EXTRACTED INFORMATION —
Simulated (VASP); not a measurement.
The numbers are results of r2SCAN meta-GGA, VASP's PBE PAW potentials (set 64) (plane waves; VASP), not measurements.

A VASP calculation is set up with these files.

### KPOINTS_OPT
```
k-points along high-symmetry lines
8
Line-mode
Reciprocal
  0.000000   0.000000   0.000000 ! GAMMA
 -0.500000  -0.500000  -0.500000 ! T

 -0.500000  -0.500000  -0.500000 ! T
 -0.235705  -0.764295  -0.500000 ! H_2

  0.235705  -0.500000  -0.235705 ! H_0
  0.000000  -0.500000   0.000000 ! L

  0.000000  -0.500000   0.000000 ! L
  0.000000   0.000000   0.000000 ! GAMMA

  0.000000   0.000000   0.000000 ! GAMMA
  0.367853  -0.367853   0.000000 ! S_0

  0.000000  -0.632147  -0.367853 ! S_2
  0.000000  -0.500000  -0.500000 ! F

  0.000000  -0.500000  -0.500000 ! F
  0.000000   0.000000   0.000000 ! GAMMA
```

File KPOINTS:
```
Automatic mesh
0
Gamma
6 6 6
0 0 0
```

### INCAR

ASSIGNED TASK — Copy out the entries. Change nothing.

SOLUTION —
Simulated (VASP); not a measurement.
The numbers are results of r2SCAN meta-GGA, VASP's PBE PAW potentials (set 64) (plane waves; VASP), not measurements.

A VASP calculation is set up with these files.

### KPOINTS_OPT
```
k-points along high-symmetry lines
8
Line-mode
Reciprocal
  0.000000   0.000000   0.000000 ! GAMMA
 -0.500000  -0.500000  -0.500000 ! T

 -0.500000  -0.500000  -0.500000 ! T
 -0.235705  -0.764295  -0.500000 ! H_2

  0.235705  -0.500000  -0.235705 ! H_0
  0.000000  -0.500000   0.000000 ! L

  0.000000  -0.500000   0.000000 ! L
  0.000000   0.000000   0.000000 ! GAMMA

  0.000000   0.000000   0.000000 ! GAMMA
  0.367853  -0.367853   0.000000 ! S_0

  0.000000  -0.632147  -0.367853 ! S_2
  0.000000  -0.500000  -0.500000 ! F

  0.000000  -0.500000  -0.500000 ! F
  0.000000   0.000000   0.000000 ! GAMMA
```

File KPOINTS:
```
Automatic mesh
0
Gamma
6 6 6
0 0 0
```

### INCAR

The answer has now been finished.